ACTION ITEM: Copy the lines below exactly. Start at the first and finish with the line containing "Problem. Take V0".

DATA SECTION:
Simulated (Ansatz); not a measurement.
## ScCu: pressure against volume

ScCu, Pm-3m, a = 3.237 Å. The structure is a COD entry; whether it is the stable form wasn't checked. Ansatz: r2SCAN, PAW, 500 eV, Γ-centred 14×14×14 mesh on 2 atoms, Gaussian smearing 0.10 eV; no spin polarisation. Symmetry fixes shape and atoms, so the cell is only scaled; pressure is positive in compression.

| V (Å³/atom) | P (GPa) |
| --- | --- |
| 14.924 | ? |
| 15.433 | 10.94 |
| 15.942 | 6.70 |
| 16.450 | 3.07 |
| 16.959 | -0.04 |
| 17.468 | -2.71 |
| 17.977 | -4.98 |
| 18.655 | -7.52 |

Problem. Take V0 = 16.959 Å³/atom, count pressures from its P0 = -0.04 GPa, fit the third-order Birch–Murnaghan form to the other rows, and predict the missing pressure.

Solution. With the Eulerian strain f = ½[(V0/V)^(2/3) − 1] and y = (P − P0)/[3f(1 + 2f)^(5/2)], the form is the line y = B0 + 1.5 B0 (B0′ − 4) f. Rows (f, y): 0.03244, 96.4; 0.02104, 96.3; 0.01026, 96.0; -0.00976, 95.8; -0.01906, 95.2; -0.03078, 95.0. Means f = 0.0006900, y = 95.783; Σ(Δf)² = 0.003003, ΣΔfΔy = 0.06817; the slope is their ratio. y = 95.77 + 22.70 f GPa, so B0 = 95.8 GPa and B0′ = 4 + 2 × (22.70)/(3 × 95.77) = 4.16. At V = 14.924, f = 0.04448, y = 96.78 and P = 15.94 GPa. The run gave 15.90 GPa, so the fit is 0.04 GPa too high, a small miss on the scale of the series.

RESPONSE AREA:
Simulated (Ansatz); not a measurement.
## ScCu: pressure against volume

ScCu, Pm-3m, a = 3.237 Å. The structure is a COD entry; whether it is the stable form wasn't checked. Ansatz: r2SCAN, PAW, 500 eV, Γ-centred 14×14×14 mesh on 2 atoms, Gaussian smearing 0.10 eV; no spin polarisation. Symmetry fixes shape and atoms, so the cell is only scaled; pressure is positive in compression.

| V (Å³/atom) | P (GPa) |
| --- | --- |
| 14.924 | ? |
| 15.433 | 10.94 |
| 15.942 | 6.70 |
| 16.450 | 3.07 |
| 16.959 | -0.04 |
| 17.468 | -2.71 |
| 17.977 | -4.98 |
| 18.655 | -7.52 |

Problem. Take V0 = 16.959 Å³/atom, count pressures from its P0 = -0.04 GPa, fit the third-order Birch–Murnaghan form to the other rows, and predict the missing pressure.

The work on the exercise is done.